▼
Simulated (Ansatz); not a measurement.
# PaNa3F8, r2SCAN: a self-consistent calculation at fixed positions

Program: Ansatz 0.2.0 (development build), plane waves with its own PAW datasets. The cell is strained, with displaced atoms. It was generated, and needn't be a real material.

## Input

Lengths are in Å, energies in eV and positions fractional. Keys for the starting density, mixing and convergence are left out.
▲

Each line from the top of the data, up to and including the line that contains "# PaNa3F8, r2SCAN: a", should be set down exactly.

== TASK SOLUTION ==
Simulated (Ansatz); not a measurement.
# PaNa3F8, r2SCAN: a self-consistent calculation at fixed positions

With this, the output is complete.